### Data extracts
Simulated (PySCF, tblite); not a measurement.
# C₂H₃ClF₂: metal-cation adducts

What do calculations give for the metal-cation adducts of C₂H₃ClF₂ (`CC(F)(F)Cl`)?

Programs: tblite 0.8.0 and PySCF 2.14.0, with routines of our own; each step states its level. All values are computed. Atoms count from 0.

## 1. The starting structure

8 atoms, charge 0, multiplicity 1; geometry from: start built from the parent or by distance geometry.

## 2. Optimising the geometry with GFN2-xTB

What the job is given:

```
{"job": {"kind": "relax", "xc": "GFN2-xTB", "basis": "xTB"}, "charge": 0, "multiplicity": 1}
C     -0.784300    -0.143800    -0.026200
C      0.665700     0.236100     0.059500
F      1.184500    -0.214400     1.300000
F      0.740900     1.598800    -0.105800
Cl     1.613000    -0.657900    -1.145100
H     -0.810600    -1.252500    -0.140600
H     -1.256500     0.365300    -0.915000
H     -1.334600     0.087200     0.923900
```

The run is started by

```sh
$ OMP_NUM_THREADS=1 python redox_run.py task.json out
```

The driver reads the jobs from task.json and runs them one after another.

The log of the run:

### Requirement
Copy, please, exactly the lines that start at the first line of the data and end at the line containing "The driver reads", both kept and no others.

### Response
Simulated (PySCF, tblite); not a measurement.
# C₂H₃ClF₂: metal-cation adducts

What do calculations give for the metal-cation adducts of C₂H₃ClF₂ (`CC(F)(F)Cl`)?

Programs: tblite 0.8.0 and PySCF 2.14.0, with routines of our own; each step states its level. All values are computed. Atoms count from 0.

## 1. The starting structure

8 atoms, charge 0, multiplicity 1; geometry from: start built from the parent or by distance geometry.

## 2. Optimising the geometry with GFN2-xTB

What the job is given:

```
{"job": {"kind": "relax", "xc": "GFN2-xTB", "basis": "xTB"}, "charge": 0, "multiplicity": 1}
C     -0.784300    -0.143800    -0.026200
C      0.665700     0.236100     0.059500
F      1.184500    -0.214400     1.300000
F      0.740900     1.598800    -0.105800
Cl     1.613000    -0.657900    -1.145100
H     -0.810600    -1.252500    -0.140600
H     -1.256500     0.365300    -0.915000
H     -1.334600     0.087200     0.923900
```

The run is started by

```sh
$ OMP_NUM_THREADS=1 python redox_run.py task.json out
```

The driver reads the jobs from task.json and runs them one after another.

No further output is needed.